PROVIDED RECORDS –
((

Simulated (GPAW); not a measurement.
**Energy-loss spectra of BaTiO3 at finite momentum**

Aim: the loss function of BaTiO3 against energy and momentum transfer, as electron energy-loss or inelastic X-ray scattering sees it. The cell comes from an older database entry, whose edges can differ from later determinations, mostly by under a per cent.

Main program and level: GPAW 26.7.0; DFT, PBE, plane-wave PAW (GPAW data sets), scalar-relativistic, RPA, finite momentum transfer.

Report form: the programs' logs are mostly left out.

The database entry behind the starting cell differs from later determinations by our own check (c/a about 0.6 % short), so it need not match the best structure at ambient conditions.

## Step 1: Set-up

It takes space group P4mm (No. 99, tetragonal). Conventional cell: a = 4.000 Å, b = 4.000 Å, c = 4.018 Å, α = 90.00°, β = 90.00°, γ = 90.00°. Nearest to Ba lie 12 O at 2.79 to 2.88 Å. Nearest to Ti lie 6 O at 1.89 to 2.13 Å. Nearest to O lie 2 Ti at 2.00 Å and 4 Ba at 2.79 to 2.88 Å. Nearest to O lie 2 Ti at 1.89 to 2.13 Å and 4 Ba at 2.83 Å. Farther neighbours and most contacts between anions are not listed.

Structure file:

))

WORK INSTRUCTION – The entries are to be retyped in full, with no alteration.

EXERCISE RESPONSE –
Simulated (GPAW); not a measurement.
**Energy-loss spectra of BaTiO3 at finite momentum**

Aim: the loss function of BaTiO3 against energy and momentum transfer, as electron energy-loss or inelastic X-ray scattering sees it. The cell comes from an older database entry, whose edges can differ from later determinations, mostly by under a per cent.

Main program and level: GPAW 26.7.0; DFT, PBE, plane-wave PAW (GPAW data sets), scalar-relativistic, RPA, finite momentum transfer.

Report form: the programs' logs are mostly left out.

The database entry behind the starting cell differs from later determinations by our own check (c/a about 0.6 % short), so it need not match the best structure at ambient conditions.

## Step 1: Set-up

It takes space group P4mm (No. 99, tetragonal). Conventional cell: a = 4.000 Å, b = 4.000 Å, c = 4.018 Å, α = 90.00°, β = 90.00°, γ = 90.00°. Nearest to Ba lie 12 O at 2.79 to 2.88 Å. Nearest to Ti lie 6 O at 1.89 to 2.13 Å. Nearest to O lie 2 Ti at 2.00 Å and 4 Ba at 2.79 to 2.88 Å. Nearest to O lie 2 Ti at 1.89 to 2.13 Å and 4 Ba at 2.83 Å. Farther neighbours and most contacts between anions are not listed.

Structure file:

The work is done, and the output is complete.